» TASK ITEM
Only the lines from the first line of the records through the line containing "Result: HS- 0.69, CO3-2" belong in the answer. Copy them exactly.

» SUPPLIED MATERIAL
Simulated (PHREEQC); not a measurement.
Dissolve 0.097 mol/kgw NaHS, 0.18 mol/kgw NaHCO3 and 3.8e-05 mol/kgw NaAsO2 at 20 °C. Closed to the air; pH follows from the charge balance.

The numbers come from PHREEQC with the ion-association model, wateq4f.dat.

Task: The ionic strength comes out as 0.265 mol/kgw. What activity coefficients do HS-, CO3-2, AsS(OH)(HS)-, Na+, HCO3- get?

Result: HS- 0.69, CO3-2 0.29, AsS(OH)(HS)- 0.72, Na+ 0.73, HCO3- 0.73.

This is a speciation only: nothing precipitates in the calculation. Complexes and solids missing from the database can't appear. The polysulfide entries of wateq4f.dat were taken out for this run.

» TASK SOLUTION
Simulated (PHREEQC); not a measurement.
Dissolve 0.097 mol/kgw NaHS, 0.18 mol/kgw NaHCO3 and 3.8e-05 mol/kgw NaAsO2 at 20 °C. Closed to the air; pH follows from the charge balance.

The numbers come from PHREEQC with the ion-association model, wateq4f.dat.

Task: The ionic strength comes out as 0.265 mol/kgw. What activity coefficients do HS-, CO3-2, AsS(OH)(HS)-, Na+, HCO3- get?

Result: HS- 0.69, CO3-2 0.29, AsS(OH)(HS)- 0.72, Na+ 0.73, HCO3- 0.73.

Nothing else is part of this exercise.